------------------------------------

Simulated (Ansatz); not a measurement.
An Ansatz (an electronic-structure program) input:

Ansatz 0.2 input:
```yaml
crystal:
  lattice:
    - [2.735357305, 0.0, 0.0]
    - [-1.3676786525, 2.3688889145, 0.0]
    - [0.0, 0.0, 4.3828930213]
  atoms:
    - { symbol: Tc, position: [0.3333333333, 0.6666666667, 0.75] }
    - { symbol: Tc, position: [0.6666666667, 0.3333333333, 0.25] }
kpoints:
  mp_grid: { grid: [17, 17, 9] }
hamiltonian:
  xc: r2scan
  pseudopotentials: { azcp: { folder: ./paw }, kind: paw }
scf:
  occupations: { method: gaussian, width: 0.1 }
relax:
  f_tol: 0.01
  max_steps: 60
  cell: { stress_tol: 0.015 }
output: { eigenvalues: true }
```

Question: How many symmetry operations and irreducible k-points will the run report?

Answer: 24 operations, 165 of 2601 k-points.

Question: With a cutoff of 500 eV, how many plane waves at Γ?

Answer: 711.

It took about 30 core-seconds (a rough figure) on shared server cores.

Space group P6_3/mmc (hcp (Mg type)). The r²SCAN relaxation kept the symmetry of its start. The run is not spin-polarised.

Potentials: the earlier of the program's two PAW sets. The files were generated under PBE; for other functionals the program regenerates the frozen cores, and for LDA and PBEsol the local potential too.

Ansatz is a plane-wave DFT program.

------------------------------------

■ Requirement ■
Each line from the top of the records through the one with "Potentials: the earlier" should be returned exactly. Leave out everything else.

■ Your response ■
Simulated (Ansatz); not a measurement.
An Ansatz (an electronic-structure program) input:

Ansatz 0.2 input:
```yaml
crystal:
  lattice:
    - [2.735357305, 0.0, 0.0]
    - [-1.3676786525, 2.3688889145, 0.0]
    - [0.0, 0.0, 4.3828930213]
  atoms:
    - { symbol: Tc, position: [0.3333333333, 0.6666666667, 0.75] }
    - { symbol: Tc, position: [0.6666666667, 0.3333333333, 0.25] }
kpoints:
  mp_grid: { grid: [17, 17, 9] }
hamiltonian:
  xc: r2scan
  pseudopotentials: { azcp: { folder: ./paw }, kind: paw }
scf:
  occupations: { method: gaussian, width: 0.1 }
relax:
  f_tol: 0.01
  max_steps: 60
  cell: { stress_tol: 0.015 }
output: { eigenvalues: true }
```

Question: How many symmetry operations and irreducible k-points will the run report?

Answer: 24 operations, 165 of 2601 k-points.

Question: With a cutoff of 500 eV, how many plane waves at Γ?

Answer: 711.

It took about 30 core-seconds (a rough figure) on shared server cores.

Space group P6_3/mmc (hcp (Mg type)). The r²SCAN relaxation kept the symmetry of its start. The run is not spin-polarised.

Potentials: the earlier of the program's two PAW sets. The files were generated under PBE; for other functionals the program regenerates the frozen cores, and for LDA and PBEsol the local potential too.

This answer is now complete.